Requirement
Up to and including the line with "Fit the rows", output the records exactly as they appear.

Data to examine
= = = = = = =

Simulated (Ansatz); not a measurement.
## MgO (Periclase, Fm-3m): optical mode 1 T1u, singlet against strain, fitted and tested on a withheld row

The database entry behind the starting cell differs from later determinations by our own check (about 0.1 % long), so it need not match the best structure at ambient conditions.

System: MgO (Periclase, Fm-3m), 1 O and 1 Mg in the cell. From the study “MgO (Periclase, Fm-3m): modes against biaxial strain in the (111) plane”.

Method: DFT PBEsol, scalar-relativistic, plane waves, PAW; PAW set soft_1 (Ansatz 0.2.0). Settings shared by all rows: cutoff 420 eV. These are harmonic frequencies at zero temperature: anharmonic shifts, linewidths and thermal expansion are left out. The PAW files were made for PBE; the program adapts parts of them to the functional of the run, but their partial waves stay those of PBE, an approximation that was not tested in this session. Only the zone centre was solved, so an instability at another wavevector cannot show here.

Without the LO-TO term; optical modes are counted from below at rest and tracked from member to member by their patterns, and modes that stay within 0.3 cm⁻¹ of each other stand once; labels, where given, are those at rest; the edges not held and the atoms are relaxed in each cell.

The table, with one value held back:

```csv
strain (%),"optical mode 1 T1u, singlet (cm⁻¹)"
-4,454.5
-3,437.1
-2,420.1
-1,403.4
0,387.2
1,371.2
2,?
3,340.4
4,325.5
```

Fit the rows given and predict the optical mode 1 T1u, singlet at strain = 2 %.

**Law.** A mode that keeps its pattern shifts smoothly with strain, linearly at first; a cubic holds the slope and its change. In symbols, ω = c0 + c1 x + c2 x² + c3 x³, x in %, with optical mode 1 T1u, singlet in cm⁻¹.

= = = = = = =

Task output
Simulated (Ansatz); not a measurement.
## MgO (Periclase, Fm-3m): optical mode 1 T1u, singlet against strain, fitted and tested on a withheld row

The database entry behind the starting cell differs from later determinations by our own check (about 0.1 % long), so it need not match the best structure at ambient conditions.

System: MgO (Periclase, Fm-3m), 1 O and 1 Mg in the cell. From the study “MgO (Periclase, Fm-3m): modes against biaxial strain in the (111) plane”.

Method: DFT PBEsol, scalar-relativistic, plane waves, PAW; PAW set soft_1 (Ansatz 0.2.0). Settings shared by all rows: cutoff 420 eV. These are harmonic frequencies at zero temperature: anharmonic shifts, linewidths and thermal expansion are left out. The PAW files were made for PBE; the program adapts parts of them to the functional of the run, but their partial waves stay those of PBE, an approximation that was not tested in this session. Only the zone centre was solved, so an instability at another wavevector cannot show here.

Without the LO-TO term; optical modes are counted from below at rest and tracked from member to member by their patterns, and modes that stay within 0.3 cm⁻¹ of each other stand once; labels, where given, are those at rest; the edges not held and the atoms are relaxed in each cell.

The table, with one value held back:

```csv
strain (%),"optical mode 1 T1u, singlet (cm⁻¹)"
-4,454.5
-3,437.1
-2,420.1
-1,403.4
0,387.2
1,371.2
2,?
3,340.4
4,325.5
```

Fit the rows given and predict the optical mode 1 T1u, singlet at strain = 2 %.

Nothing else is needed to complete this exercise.